→ WORK REQUEST:
Lines from the first one down to the one containing "Task: What cells" in the data below are the only ones needed; please return them exactly, both ends included.

• • • • •
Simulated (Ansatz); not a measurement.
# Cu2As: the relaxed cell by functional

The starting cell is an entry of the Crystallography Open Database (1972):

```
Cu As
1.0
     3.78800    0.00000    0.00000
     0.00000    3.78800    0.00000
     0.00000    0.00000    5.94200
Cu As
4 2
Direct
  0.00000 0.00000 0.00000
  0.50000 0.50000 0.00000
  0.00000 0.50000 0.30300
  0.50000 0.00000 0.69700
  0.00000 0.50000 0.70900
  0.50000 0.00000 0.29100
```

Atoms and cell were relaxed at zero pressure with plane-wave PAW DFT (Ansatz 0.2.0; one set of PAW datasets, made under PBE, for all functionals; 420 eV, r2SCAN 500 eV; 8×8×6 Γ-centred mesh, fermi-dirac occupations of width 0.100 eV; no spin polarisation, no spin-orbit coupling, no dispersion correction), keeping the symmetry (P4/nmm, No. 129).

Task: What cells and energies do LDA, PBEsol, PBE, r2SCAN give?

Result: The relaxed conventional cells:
• • • • •

→ WORKED SOLUTION:
Simulated (Ansatz); not a measurement.
# Cu2As: the relaxed cell by functional

The starting cell is an entry of the Crystallography Open Database (1972):

```
Cu As
1.0
     3.78800    0.00000    0.00000
     0.00000    3.78800    0.00000
     0.00000    0.00000    5.94200
Cu As
4 2
Direct
  0.00000 0.00000 0.00000
  0.50000 0.50000 0.00000
  0.00000 0.50000 0.30300
  0.50000 0.00000 0.69700
  0.00000 0.50000 0.70900
  0.50000 0.00000 0.29100
```

Atoms and cell were relaxed at zero pressure with plane-wave PAW DFT (Ansatz 0.2.0; one set of PAW datasets, made under PBE, for all functionals; 420 eV, r2SCAN 500 eV; 8×8×6 Γ-centred mesh, fermi-dirac occupations of width 0.100 eV; no spin polarisation, no spin-orbit coupling, no dispersion correction), keeping the symmetry (P4/nmm, No. 129).

Task: What cells and energies do LDA, PBEsol, PBE, r2SCAN give?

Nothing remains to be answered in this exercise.